→ **Task item**
The task here is to set down every line of the listing exactly.

→ **Stored data**
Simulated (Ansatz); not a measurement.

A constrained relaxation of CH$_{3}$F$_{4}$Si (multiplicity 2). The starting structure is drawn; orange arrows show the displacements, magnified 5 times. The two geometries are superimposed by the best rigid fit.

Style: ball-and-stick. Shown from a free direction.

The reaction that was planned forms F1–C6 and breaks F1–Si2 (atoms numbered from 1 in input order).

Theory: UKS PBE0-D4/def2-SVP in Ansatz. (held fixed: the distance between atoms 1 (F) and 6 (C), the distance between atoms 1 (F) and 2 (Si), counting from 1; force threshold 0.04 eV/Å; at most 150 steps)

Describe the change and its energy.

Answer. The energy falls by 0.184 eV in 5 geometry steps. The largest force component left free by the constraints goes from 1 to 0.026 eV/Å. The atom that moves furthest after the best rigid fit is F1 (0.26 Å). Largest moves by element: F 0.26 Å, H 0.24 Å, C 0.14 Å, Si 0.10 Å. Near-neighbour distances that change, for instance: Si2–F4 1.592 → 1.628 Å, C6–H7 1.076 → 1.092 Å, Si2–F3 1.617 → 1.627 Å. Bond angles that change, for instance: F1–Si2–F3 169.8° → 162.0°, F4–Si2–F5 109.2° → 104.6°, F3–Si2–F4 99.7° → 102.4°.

→ **Task output**
Simulated (Ansatz); not a measurement.

A constrained relaxation of CH$_{3}$F$_{4}$Si (multiplicity 2). The starting structure is drawn; orange arrows show the displacements, magnified 5 times. The two geometries are superimposed by the best rigid fit.

Style: ball-and-stick. Shown from a free direction.

The reaction that was planned forms F1–C6 and breaks F1–Si2 (atoms numbered from 1 in input order).

Theory: UKS PBE0-D4/def2-SVP in Ansatz. (held fixed: the distance between atoms 1 (F) and 6 (C), the distance between atoms 1 (F) and 2 (Si), counting from 1; force threshold 0.04 eV/Å; at most 150 steps)

Describe the change and its energy.

Answer. The energy falls by 0.184 eV in 5 geometry steps. The largest force component left free by the constraints goes from 1 to 0.026 eV/Å. The atom that moves furthest after the best rigid fit is F1 (0.26 Å). Largest moves by element: F 0.26 Å, H 0.24 Å, C 0.14 Å, Si 0.10 Å. Near-neighbour distances that change, for instance: Si2–F4 1.592 → 1.628 Å, C6–H7 1.076 → 1.092 Å, Si2–F3 1.617 → 1.627 Å. Bond angles that change, for instance: F1–Si2–F3 169.8° → 162.0°, F4–Si2–F5 109.2° → 104.6°, F3–Si2–F4 99.7° → 102.4°.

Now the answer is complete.